▸ **ASSIGNMENT**
Your answer should be the entire listing, printed exactly.

▸ **RECORDED DATA**
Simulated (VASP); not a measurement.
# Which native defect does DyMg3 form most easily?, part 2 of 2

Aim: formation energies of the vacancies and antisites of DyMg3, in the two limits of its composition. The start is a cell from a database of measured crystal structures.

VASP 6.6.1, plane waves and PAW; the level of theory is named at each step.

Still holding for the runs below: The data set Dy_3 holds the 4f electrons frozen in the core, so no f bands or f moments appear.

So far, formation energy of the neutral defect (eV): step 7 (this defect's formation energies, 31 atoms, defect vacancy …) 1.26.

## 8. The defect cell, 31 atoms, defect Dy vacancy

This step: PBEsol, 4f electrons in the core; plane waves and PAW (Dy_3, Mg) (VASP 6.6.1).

▸ **RESPONSE BOX**
Simulated (VASP); not a measurement.
# Which native defect does DyMg3 form most easily?, part 2 of 2

Aim: formation energies of the vacancies and antisites of DyMg3, in the two limits of its composition. The start is a cell from a database of measured crystal structures.

VASP 6.6.1, plane waves and PAW; the level of theory is named at each step.

Still holding for the runs below: The data set Dy_3 holds the 4f electrons frozen in the core, so no f bands or f moments appear.

So far, formation energy of the neutral defect (eV): step 7 (this defect's formation energies, 31 atoms, defect vacancy …) 1.26.

## 8. The defect cell, 31 atoms, defect Dy vacancy

This step: PBEsol, 4f electrons in the core; plane waves and PAW (Dy_3, Mg) (VASP 6.6.1).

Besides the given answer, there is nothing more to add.